● Given records
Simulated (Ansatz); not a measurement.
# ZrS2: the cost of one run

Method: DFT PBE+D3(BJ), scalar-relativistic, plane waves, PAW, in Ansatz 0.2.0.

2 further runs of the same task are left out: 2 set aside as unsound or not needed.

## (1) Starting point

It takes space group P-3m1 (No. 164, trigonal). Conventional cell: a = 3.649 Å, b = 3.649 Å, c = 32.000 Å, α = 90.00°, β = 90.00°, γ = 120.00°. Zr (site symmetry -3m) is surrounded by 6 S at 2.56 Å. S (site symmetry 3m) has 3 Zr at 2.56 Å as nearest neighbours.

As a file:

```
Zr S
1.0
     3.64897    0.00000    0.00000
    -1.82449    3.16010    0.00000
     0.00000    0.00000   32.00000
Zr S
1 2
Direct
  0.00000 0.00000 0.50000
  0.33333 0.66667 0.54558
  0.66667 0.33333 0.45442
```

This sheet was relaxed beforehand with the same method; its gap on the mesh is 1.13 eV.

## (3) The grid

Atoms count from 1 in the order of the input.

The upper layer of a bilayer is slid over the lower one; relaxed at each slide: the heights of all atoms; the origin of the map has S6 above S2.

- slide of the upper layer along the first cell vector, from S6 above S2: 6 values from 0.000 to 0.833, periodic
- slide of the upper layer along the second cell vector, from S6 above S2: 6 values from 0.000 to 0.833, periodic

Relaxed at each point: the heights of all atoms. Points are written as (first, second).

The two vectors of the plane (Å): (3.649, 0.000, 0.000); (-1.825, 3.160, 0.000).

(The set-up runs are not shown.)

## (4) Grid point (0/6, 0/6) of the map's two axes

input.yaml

● Requirement
Set down exactly the lines from the start of the records to the line with "Atoms count from 1 in the order of the input.". Include that line, and add nothing more.

● Problem solution
Simulated (Ansatz); not a measurement.
# ZrS2: the cost of one run

Method: DFT PBE+D3(BJ), scalar-relativistic, plane waves, PAW, in Ansatz 0.2.0.

2 further runs of the same task are left out: 2 set aside as unsound or not needed.

## (1) Starting point

It takes space group P-3m1 (No. 164, trigonal). Conventional cell: a = 3.649 Å, b = 3.649 Å, c = 32.000 Å, α = 90.00°, β = 90.00°, γ = 120.00°. Zr (site symmetry -3m) is surrounded by 6 S at 2.56 Å. S (site symmetry 3m) has 3 Zr at 2.56 Å as nearest neighbours.

As a file:

```
Zr S
1.0
     3.64897    0.00000    0.00000
    -1.82449    3.16010    0.00000
     0.00000    0.00000   32.00000
Zr S
1 2
Direct
  0.00000 0.00000 0.50000
  0.33333 0.66667 0.54558
  0.66667 0.33333 0.45442
```

This sheet was relaxed beforehand with the same method; its gap on the mesh is 1.13 eV.

## (3) The grid

Atoms count from 1 in the order of the input.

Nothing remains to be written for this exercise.